§ **Work task**
Only one span of the listing below should come back. It runs from the line with "## (4) The defect, layer by layer" through the line with "Each layer's defect", and each of its lines must be reproduced exactly.

§ **Supplied material**
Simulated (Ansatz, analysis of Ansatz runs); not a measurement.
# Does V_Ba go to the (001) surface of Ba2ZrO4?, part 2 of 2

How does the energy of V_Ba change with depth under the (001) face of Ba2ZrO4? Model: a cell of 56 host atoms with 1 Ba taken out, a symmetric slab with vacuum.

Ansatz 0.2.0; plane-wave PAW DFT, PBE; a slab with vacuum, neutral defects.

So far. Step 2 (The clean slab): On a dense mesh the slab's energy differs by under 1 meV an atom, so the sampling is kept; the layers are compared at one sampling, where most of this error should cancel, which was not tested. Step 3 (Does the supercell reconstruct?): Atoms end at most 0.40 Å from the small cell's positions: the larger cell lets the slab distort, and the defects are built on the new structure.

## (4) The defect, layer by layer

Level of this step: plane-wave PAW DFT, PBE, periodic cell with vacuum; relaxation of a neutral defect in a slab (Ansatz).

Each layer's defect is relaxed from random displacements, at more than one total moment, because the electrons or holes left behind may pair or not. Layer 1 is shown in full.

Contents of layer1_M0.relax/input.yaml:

§ **Task solution**
## (4) The defect, layer by layer

Level of this step: plane-wave PAW DFT, PBE, periodic cell with vacuum; relaxation of a neutral defect in a slab (Ansatz).

Each layer's defect is relaxed from random displacements, at more than one total moment, because the electrons or holes left behind may pair or not. Layer 1 is shown in full.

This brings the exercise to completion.